━━━━━ The data

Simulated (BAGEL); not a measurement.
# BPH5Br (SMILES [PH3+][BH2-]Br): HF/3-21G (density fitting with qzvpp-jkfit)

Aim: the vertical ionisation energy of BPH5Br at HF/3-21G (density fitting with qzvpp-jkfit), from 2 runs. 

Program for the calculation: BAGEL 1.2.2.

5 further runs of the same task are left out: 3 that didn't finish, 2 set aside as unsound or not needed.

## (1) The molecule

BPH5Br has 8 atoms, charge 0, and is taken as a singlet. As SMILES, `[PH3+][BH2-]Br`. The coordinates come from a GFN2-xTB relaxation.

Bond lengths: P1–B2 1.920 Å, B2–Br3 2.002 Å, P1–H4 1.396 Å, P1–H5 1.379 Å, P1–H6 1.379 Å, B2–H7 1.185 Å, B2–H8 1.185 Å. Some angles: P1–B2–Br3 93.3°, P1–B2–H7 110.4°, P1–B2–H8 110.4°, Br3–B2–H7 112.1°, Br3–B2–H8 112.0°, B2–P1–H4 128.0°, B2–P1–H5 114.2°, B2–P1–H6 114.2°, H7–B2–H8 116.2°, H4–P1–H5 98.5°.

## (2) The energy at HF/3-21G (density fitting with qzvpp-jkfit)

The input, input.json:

━━━━━━━━━━

In the entries above, find the line holding "5 further runs" and the line holding "## (2) The energy"; print both of them and every line between, exactly, and nothing else.

5 further runs of the same task are left out: 3 that didn't finish, 2 set aside as unsound or not needed.

## (1) The molecule

BPH5Br has 8 atoms, charge 0, and is taken as a singlet. As SMILES, `[PH3+][BH2-]Br`. The coordinates come from a GFN2-xTB relaxation.

Bond lengths: P1–B2 1.920 Å, B2–Br3 2.002 Å, P1–H4 1.396 Å, P1–H5 1.379 Å, P1–H6 1.379 Å, B2–H7 1.185 Å, B2–H8 1.185 Å. Some angles: P1–B2–Br3 93.3°, P1–B2–H7 110.4°, P1–B2–H8 110.4°, Br3–B2–H7 112.1°, Br3–B2–H8 112.0°, B2–P1–H4 128.0°, B2–P1–H5 114.2°, B2–P1–H6 114.2°, H7–B2–H8 116.2°, H4–P1–H5 98.5°.

## (2) The energy at HF/3-21G (density fitting with qzvpp-jkfit)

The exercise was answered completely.